## WORK ITEM
Write out, from the entries below, exactly the lines that run between the lines holding "# A single sheet" and "### Step 1. The starting structure", inclusive, and stop there.

## DATA PROVIDED
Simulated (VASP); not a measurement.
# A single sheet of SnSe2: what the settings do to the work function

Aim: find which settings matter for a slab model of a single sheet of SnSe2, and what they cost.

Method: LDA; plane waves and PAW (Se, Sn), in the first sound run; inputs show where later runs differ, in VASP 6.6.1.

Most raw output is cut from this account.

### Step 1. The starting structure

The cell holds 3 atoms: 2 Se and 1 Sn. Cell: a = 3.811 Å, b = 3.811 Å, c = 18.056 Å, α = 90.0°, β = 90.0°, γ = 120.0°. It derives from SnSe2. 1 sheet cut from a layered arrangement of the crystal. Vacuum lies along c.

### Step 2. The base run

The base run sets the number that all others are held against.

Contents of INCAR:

## TASK SOLUTION
# A single sheet of SnSe2: what the settings do to the work function

Aim: find which settings matter for a slab model of a single sheet of SnSe2, and what they cost.

Method: LDA; plane waves and PAW (Se, Sn), in the first sound run; inputs show where later runs differ, in VASP 6.6.1.

Most raw output is cut from this account.

### Step 1. The starting structure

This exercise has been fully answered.